» Exercise
Please restate, word for word, the lines below that begin at the one with "An earlier all-electron" and end at the one with "### Step 2. The generation run". Leave out all other lines.

» Records provided
++++++++

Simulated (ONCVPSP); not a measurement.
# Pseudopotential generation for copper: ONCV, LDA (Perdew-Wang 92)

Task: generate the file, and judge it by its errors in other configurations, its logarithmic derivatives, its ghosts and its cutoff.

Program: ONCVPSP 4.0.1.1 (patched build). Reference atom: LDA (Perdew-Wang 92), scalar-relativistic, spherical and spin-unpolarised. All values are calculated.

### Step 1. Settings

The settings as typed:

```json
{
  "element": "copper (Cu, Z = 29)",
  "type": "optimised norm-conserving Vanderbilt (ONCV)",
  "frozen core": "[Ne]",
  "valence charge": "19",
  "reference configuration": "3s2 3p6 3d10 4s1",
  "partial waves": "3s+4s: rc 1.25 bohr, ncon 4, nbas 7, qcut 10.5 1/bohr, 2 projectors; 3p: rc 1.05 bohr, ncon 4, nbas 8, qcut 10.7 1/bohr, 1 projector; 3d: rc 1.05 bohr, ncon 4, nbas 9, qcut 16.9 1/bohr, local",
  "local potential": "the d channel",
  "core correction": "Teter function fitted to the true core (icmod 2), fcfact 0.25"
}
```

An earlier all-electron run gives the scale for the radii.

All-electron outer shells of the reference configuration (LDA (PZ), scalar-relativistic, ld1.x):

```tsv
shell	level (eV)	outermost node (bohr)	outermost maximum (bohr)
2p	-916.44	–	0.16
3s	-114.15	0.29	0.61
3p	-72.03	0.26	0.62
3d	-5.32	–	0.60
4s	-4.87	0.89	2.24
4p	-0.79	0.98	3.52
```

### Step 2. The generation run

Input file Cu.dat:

++++++++

» Response
An earlier all-electron run gives the scale for the radii.

All-electron outer shells of the reference configuration (LDA (PZ), scalar-relativistic, ld1.x):

```tsv
shell	level (eV)	outermost node (bohr)	outermost maximum (bohr)
2p	-916.44	–	0.16
3s	-114.15	0.29	0.61
3p	-72.03	0.26	0.62
3d	-5.32	–	0.60
4s	-4.87	0.89	2.24
4p	-0.79	0.98	3.52
```

### Step 2. The generation run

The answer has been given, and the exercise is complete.